══ RECORD SET ══

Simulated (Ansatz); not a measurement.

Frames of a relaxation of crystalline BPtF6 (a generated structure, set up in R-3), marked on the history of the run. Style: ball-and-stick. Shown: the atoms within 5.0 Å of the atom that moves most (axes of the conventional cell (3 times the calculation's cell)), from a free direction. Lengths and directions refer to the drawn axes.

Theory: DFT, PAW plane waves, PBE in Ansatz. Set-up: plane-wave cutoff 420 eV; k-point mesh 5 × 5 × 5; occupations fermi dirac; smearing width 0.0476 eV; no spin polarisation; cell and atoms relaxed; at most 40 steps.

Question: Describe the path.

═══

_EXERCISE_
Here the goal is to repeat each entry exactly.

_WRITTEN REPLY_
Simulated (Ansatz); not a measurement.

Frames of a relaxation of crystalline BPtF6 (a generated structure, set up in R-3), marked on the history of the run. Style: ball-and-stick. Shown: the atoms within 5.0 Å of the atom that moves most (axes of the conventional cell (3 times the calculation's cell)), from a free direction. Lengths and directions refer to the drawn axes.

Theory: DFT, PAW plane waves, PBE in Ansatz. Set-up: plane-wave cutoff 420 eV; k-point mesh 5 × 5 × 5; occupations fermi dirac; smearing width 0.0476 eV; no spin polarisation; cell and atoms relaxed; at most 40 steps.

Question: Describe the path.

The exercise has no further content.